### Work item
Start at the first line of the material below and retype each line through the one containing "On this cell: pressure", exactly.

*** Supplied records ***

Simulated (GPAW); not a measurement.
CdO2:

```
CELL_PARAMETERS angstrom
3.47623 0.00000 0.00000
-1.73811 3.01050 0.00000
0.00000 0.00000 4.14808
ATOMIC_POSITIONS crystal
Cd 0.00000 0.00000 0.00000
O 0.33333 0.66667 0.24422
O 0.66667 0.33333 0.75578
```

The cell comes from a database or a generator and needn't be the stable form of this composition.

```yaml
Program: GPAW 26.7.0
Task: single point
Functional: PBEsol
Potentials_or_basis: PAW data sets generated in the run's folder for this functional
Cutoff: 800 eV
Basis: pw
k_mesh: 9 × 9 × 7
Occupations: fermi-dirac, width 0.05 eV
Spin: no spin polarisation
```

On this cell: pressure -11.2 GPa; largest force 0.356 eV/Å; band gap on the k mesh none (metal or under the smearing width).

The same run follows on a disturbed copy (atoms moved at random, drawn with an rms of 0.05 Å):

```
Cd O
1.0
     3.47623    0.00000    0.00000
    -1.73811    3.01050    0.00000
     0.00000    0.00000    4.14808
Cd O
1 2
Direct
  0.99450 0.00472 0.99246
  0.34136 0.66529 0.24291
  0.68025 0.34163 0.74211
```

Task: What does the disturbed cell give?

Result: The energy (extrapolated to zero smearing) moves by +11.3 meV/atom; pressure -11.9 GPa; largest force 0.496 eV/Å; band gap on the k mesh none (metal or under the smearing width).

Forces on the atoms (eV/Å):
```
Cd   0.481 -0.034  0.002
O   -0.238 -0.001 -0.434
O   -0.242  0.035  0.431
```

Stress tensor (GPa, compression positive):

*** End of Supplied records ***

### Exercise output
Simulated (GPAW); not a measurement.
CdO2:

```
CELL_PARAMETERS angstrom
3.47623 0.00000 0.00000
-1.73811 3.01050 0.00000
0.00000 0.00000 4.14808
ATOMIC_POSITIONS crystal
Cd 0.00000 0.00000 0.00000
O 0.33333 0.66667 0.24422
O 0.66667 0.33333 0.75578
```

The cell comes from a database or a generator and needn't be the stable form of this composition.

```yaml
Program: GPAW 26.7.0
Task: single point
Functional: PBEsol
Potentials_or_basis: PAW data sets generated in the run's folder for this functional
Cutoff: 800 eV
Basis: pw
k_mesh: 9 × 9 × 7
Occupations: fermi-dirac, width 0.05 eV
Spin: no spin polarisation
```

On this cell: pressure -11.2 GPa; largest force 0.356 eV/Å; band gap on the k mesh none (metal or under the smearing width).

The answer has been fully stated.